→ Work instruction:
Please reproduce exactly the lines from the start of the records through the one containing "Wanted: the gas-phase", and nothing more.

→ Data supplied:
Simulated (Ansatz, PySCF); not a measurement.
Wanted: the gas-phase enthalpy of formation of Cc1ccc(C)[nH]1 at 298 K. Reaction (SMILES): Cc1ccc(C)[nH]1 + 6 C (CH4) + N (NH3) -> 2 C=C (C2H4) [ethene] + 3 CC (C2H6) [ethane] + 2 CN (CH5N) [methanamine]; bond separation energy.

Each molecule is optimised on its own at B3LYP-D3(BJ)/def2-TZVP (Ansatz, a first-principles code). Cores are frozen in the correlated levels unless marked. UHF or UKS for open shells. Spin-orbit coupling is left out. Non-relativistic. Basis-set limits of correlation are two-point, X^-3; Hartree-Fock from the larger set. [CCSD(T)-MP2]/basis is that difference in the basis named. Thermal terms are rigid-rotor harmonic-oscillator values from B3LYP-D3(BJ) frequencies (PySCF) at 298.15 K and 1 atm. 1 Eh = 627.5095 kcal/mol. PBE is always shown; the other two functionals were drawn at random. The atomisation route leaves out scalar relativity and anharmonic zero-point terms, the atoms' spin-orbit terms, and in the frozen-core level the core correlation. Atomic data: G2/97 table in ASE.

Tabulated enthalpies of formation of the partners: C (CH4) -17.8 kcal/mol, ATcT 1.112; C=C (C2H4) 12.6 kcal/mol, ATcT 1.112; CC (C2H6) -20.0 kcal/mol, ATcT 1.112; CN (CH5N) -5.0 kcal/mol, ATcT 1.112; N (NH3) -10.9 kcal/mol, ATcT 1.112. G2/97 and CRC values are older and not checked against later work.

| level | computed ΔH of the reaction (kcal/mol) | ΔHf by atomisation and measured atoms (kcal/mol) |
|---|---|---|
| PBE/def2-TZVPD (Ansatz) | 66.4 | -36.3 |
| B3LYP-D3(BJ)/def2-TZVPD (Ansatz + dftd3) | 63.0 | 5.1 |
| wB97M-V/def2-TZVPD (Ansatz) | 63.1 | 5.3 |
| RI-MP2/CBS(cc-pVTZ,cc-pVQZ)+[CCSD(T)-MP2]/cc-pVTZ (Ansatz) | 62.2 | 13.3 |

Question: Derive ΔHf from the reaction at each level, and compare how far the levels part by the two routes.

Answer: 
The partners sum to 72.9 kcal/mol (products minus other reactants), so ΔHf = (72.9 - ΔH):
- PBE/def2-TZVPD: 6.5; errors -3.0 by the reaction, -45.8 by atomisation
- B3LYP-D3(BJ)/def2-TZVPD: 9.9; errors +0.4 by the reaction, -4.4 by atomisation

→ Task result:
Simulated (Ansatz, PySCF); not a measurement.
Wanted: the gas-phase enthalpy of formation of Cc1ccc(C)[nH]1 at 298 K. Reaction (SMILES): Cc1ccc(C)[nH]1 + 6 C (CH4) + N (NH3) -> 2 C=C (C2H4) [ethene] + 3 CC (C2H6) [ethane] + 2 CN (CH5N) [methanamine]; bond separation energy.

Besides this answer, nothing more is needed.